## AVAILABLE DATA
——
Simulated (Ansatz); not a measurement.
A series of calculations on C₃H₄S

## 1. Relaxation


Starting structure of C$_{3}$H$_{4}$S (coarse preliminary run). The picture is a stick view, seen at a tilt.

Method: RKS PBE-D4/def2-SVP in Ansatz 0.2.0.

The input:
——

## WORK ITEM
Could you write out all the records exactly, please?

## TASK ANSWER
Simulated (Ansatz); not a measurement.
A series of calculations on C₃H₄S

## 1. Relaxation


Starting structure of C$_{3}$H$_{4}$S (coarse preliminary run). The picture is a stick view, seen at a tilt.

Method: RKS PBE-D4/def2-SVP in Ansatz 0.2.0.

The input:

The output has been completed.